[Exercise data]
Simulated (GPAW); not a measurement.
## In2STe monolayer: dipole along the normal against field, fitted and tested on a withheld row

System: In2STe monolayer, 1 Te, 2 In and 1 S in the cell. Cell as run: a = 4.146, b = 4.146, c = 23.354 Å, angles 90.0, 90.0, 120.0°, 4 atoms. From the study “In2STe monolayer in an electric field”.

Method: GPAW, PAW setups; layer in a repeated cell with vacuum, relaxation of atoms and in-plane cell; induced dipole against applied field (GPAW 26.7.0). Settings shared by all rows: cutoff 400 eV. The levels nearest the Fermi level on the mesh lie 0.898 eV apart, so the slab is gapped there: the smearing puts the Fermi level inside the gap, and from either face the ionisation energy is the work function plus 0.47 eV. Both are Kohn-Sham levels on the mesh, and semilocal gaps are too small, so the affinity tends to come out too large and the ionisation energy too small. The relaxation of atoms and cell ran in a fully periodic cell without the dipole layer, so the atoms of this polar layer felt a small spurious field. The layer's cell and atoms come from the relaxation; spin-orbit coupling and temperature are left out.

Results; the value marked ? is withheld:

[Brief]
From the material above, copy exactly the lines between the line holding "System: In2STe monolayer, 1" and the line holding "Method: GPAW, PAW", inclusive, and only those.

[Task solution]
System: In2STe monolayer, 1 Te, 2 In and 1 S in the cell. Cell as run: a = 4.146, b = 4.146, c = 23.354 Å, angles 90.0, 90.0, 120.0°, 4 atoms. From the study “In2STe monolayer in an electric field”.

Method: GPAW, PAW setups; layer in a repeated cell with vacuum, relaxation of atoms and in-plane cell; induced dipole against applied field (GPAW 26.7.0). Settings shared by all rows: cutoff 400 eV. The levels nearest the Fermi level on the mesh lie 0.898 eV apart, so the slab is gapped there: the smearing puts the Fermi level inside the gap, and from either face the ionisation energy is the work function plus 0.47 eV. Both are Kohn-Sham levels on the mesh, and semilocal gaps are too small, so the affinity tends to come out too large and the ionisation energy too small. The relaxation of atoms and cell ran in a fully periodic cell without the dipole layer, so the atoms of this polar layer felt a small spurious field. The layer's cell and atoms come from the relaxation; spin-orbit coupling and temperature are left out.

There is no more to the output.